GIVEN ENTRIES:
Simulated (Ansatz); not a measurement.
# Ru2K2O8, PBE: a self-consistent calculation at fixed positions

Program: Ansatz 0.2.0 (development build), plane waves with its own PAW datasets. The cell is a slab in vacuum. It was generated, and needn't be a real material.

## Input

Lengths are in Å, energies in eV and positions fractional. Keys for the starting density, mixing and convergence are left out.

TASK ITEM:
What you return must match the listing above exactly, with every line included.

YOUR SOLUTION:
Simulated (Ansatz); not a measurement.
# Ru2K2O8, PBE: a self-consistent calculation at fixed positions

Program: Ansatz 0.2.0 (development build), plane waves with its own PAW datasets. The cell is a slab in vacuum. It was generated, and needn't be a real material.

## Input

Lengths are in Å, energies in eV and positions fractional. Keys for the starting density, mixing and convergence are left out.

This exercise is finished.